__INPUT DATA__:
===============

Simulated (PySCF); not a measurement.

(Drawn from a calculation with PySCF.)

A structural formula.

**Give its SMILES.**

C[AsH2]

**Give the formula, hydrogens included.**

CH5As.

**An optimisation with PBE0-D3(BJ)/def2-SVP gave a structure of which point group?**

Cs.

===============

__TASK ITEM__: Beginning at the line with "formula, hydrogens included.**" and ending at the line with "which point group?**", reproduce each line of the data above exactly, and add no other lines.

__RESPONSE__:
**Give the formula, hydrogens included.**

CH5As.

**An optimisation with PBE0-D3(BJ)/def2-SVP gave a structure of which point group?**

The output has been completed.